□ □ □

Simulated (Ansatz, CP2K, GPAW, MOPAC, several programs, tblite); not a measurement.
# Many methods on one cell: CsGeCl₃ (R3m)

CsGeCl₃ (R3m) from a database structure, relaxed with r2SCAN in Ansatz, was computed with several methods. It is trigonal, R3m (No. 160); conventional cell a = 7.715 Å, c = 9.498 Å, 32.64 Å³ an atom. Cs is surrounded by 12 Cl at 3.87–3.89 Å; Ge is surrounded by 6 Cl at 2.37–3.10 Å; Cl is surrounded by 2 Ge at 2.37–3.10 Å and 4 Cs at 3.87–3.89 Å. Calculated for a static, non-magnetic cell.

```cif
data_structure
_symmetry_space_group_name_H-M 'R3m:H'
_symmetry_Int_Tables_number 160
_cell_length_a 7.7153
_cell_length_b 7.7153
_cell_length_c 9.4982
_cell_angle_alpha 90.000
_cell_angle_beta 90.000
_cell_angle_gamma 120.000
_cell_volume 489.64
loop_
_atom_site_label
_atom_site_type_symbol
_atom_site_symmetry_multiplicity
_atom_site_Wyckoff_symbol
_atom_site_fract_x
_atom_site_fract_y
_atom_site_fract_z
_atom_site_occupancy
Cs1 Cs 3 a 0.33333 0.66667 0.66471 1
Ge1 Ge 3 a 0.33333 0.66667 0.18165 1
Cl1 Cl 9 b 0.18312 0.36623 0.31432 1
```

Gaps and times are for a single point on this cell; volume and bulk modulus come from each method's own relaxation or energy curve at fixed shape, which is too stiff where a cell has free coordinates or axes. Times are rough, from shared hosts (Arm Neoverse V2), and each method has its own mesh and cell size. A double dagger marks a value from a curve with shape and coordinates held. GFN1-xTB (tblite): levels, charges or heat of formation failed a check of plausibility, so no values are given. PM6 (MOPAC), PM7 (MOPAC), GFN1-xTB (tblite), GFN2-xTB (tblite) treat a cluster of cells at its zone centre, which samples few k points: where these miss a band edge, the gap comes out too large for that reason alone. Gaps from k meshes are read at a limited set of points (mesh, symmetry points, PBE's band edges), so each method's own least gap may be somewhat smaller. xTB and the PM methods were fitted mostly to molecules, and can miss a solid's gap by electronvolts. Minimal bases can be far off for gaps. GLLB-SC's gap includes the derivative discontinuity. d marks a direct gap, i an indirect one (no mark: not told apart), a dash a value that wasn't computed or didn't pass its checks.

□ □ □

REQUIREMENT:
Give back exactly the material above from its opening line to the line bearing "# Many methods on one cell: CsGeCl₃ (R3m)".

TASK SOLUTION:
Simulated (Ansatz, CP2K, GPAW, MOPAC, several programs, tblite); not a measurement.
# Many methods on one cell: CsGeCl₃ (R3m)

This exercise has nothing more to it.